**Supplied material:**
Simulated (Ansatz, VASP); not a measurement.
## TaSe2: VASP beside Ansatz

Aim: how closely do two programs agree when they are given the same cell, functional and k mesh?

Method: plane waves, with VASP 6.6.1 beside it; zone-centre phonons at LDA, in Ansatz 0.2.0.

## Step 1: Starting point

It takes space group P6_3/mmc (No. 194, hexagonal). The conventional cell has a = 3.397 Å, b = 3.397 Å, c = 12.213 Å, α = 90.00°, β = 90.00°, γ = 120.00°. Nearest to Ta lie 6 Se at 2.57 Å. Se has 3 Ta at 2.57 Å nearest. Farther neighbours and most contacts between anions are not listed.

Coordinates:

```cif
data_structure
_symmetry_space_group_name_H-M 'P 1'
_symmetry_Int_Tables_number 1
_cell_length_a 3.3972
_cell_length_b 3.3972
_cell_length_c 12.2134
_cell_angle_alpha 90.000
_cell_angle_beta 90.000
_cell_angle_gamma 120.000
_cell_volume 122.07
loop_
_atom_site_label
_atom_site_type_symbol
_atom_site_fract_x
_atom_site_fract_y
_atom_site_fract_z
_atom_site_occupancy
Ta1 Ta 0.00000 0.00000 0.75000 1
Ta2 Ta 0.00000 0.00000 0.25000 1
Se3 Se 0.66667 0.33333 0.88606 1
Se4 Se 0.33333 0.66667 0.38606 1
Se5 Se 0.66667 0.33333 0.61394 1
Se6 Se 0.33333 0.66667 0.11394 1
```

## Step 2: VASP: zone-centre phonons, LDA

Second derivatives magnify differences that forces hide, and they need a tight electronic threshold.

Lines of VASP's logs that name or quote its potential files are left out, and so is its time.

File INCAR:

**Activity:** Your response should hold the lines from the first line of the entries above through the line with "It takes space", each retyped exactly, and nothing else.

**Exercise solution:**
Simulated (Ansatz, VASP); not a measurement.
## TaSe2: VASP beside Ansatz

Aim: how closely do two programs agree when they are given the same cell, functional and k mesh?

Method: plane waves, with VASP 6.6.1 beside it; zone-centre phonons at LDA, in Ansatz 0.2.0.

## Step 1: Starting point

It takes space group P6_3/mmc (No. 194, hexagonal). The conventional cell has a = 3.397 Å, b = 3.397 Å, c = 12.213 Å, α = 90.00°, β = 90.00°, γ = 120.00°. Nearest to Ta lie 6 Se at 2.57 Å. Se has 3 Ta at 2.57 Å nearest. Farther neighbours and most contacts between anions are not listed.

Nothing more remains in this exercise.